• Brief: Among the records below, find the line that has "Relaxed with PBEsol."; from there, give the lines again exactly, and stop after the line that has "Problem. Tabulate the".

*** Opening Dataset excerpts ***

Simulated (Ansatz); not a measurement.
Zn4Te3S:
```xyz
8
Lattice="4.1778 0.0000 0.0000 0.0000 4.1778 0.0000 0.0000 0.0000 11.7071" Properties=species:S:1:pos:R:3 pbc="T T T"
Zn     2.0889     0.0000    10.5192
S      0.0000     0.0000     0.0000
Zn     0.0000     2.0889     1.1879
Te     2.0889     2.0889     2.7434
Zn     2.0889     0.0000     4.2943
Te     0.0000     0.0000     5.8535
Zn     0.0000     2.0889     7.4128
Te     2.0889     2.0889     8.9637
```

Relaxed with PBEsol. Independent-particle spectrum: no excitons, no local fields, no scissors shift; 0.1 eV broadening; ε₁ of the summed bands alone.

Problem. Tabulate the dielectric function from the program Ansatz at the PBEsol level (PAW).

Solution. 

*** Closing Dataset excerpts ***

• Written answer:
Relaxed with PBEsol. Independent-particle spectrum: no excitons, no local fields, no scissors shift; 0.1 eV broadening; ε₁ of the summed bands alone.

Problem. Tabulate the dielectric function from the program Ansatz at the PBEsol level (PAW).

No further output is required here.